## BRIEF
Please restate the following records word for word.

## DATA RECORDS
-*-*-
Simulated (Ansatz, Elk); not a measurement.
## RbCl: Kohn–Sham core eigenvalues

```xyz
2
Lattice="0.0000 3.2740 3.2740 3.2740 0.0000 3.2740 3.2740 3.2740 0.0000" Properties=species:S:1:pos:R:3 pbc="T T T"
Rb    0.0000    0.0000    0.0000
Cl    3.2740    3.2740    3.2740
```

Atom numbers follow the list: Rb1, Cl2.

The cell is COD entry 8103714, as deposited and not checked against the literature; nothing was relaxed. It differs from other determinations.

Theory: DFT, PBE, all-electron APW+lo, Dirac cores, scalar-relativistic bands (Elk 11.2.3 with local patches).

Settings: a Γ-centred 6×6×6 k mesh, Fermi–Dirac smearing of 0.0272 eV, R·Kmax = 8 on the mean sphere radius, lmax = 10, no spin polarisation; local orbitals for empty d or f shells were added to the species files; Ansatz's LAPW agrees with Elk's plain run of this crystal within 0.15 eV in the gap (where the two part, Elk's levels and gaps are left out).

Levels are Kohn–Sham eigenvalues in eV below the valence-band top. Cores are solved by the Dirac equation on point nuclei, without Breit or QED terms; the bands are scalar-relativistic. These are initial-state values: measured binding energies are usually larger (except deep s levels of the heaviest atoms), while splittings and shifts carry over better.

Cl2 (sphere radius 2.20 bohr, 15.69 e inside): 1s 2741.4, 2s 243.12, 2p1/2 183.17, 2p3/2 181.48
-*-*-

## RESPONSE AREA
Simulated (Ansatz, Elk); not a measurement.
## RbCl: Kohn–Sham core eigenvalues

```xyz
2
Lattice="0.0000 3.2740 3.2740 3.2740 0.0000 3.2740 3.2740 3.2740 0.0000" Properties=species:S:1:pos:R:3 pbc="T T T"
Rb    0.0000    0.0000    0.0000
Cl    3.2740    3.2740    3.2740
```

Atom numbers follow the list: Rb1, Cl2.

The cell is COD entry 8103714, as deposited and not checked against the literature; nothing was relaxed. It differs from other determinations.

Theory: DFT, PBE, all-electron APW+lo, Dirac cores, scalar-relativistic bands (Elk 11.2.3 with local patches).

Settings: a Γ-centred 6×6×6 k mesh, Fermi–Dirac smearing of 0.0272 eV, R·Kmax = 8 on the mean sphere radius, lmax = 10, no spin polarisation; local orbitals for empty d or f shells were added to the species files; Ansatz's LAPW agrees with Elk's plain run of this crystal within 0.15 eV in the gap (where the two part, Elk's levels and gaps are left out).

Levels are Kohn–Sham eigenvalues in eV below the valence-band top. Cores are solved by the Dirac equation on point nuclei, without Breit or QED terms; the bands are scalar-relativistic. These are initial-state values: measured binding energies are usually larger (except deep s levels of the heaviest atoms), while splittings and shifts carry over better.

Cl2 (sphere radius 2.20 bohr, 15.69 e inside): 1s 2741.4, 2s 243.12, 2p1/2 183.17, 2p3/2 181.48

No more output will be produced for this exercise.